» Given data
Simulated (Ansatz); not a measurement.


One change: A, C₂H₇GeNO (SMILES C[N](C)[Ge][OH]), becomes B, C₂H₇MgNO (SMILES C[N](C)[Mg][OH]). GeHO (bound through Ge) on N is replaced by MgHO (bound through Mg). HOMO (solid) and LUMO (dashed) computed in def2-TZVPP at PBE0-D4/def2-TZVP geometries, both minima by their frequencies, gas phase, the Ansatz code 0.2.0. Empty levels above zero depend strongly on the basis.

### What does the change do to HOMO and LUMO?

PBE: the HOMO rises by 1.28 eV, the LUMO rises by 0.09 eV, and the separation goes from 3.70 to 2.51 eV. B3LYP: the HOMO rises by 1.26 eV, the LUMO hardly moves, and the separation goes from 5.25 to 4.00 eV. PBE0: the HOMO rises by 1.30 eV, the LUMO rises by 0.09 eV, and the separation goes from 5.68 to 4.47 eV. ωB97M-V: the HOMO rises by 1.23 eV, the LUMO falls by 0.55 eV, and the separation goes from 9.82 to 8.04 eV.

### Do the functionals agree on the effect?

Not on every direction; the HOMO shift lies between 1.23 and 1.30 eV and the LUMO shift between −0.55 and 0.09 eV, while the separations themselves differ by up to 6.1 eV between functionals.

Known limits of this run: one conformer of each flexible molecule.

» Work instruction
From the records above, give again exactly the lines running from the line with "### What does the change do to HOMO and LUMO?" to the line with "Not on every", inclusive.

» Answer space
### What does the change do to HOMO and LUMO?

PBE: the HOMO rises by 1.28 eV, the LUMO rises by 0.09 eV, and the separation goes from 3.70 to 2.51 eV. B3LYP: the HOMO rises by 1.26 eV, the LUMO hardly moves, and the separation goes from 5.25 to 4.00 eV. PBE0: the HOMO rises by 1.30 eV, the LUMO rises by 0.09 eV, and the separation goes from 5.68 to 4.47 eV. ωB97M-V: the HOMO rises by 1.23 eV, the LUMO falls by 0.55 eV, and the separation goes from 9.82 to 8.04 eV.

### Do the functionals agree on the effect?

Not on every direction; the HOMO shift lies between 1.23 and 1.30 eV and the LUMO shift between −0.55 and 0.09 eV, while the separations themselves differ by up to 6.1 eV between functionals.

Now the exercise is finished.